** WORK ORDER **
Would you write out the entries below, every one of them, exactly?

**** INFORMATION ****

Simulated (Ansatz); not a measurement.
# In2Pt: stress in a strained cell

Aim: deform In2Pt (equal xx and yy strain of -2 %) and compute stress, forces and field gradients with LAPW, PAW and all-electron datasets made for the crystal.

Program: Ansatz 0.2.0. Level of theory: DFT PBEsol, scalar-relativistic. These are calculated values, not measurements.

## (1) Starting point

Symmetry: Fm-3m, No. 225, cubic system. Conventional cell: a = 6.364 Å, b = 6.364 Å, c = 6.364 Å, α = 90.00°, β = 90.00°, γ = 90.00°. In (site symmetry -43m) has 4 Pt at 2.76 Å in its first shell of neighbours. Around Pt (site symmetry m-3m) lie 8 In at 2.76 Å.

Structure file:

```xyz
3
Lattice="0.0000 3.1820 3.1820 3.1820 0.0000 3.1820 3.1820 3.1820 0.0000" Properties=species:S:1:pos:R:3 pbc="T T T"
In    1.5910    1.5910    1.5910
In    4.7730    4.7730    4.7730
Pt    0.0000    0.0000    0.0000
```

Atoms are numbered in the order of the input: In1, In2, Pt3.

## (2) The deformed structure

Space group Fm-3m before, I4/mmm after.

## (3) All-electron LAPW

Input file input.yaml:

****

** EXERCISE ANSWER **
Simulated (Ansatz); not a measurement.
# In2Pt: stress in a strained cell

Aim: deform In2Pt (equal xx and yy strain of -2 %) and compute stress, forces and field gradients with LAPW, PAW and all-electron datasets made for the crystal.

Program: Ansatz 0.2.0. Level of theory: DFT PBEsol, scalar-relativistic. These are calculated values, not measurements.

## (1) Starting point

Symmetry: Fm-3m, No. 225, cubic system. Conventional cell: a = 6.364 Å, b = 6.364 Å, c = 6.364 Å, α = 90.00°, β = 90.00°, γ = 90.00°. In (site symmetry -43m) has 4 Pt at 2.76 Å in its first shell of neighbours. Around Pt (site symmetry m-3m) lie 8 In at 2.76 Å.

Structure file:

```xyz
3
Lattice="0.0000 3.1820 3.1820 3.1820 0.0000 3.1820 3.1820 3.1820 0.0000" Properties=species:S:1:pos:R:3 pbc="T T T"
In    1.5910    1.5910    1.5910
In    4.7730    4.7730    4.7730
Pt    0.0000    0.0000    0.0000
```

Atoms are numbered in the order of the input: In1, In2, Pt3.

## (2) The deformed structure

Space group Fm-3m before, I4/mmm after.

## (3) All-electron LAPW

Input file input.yaml:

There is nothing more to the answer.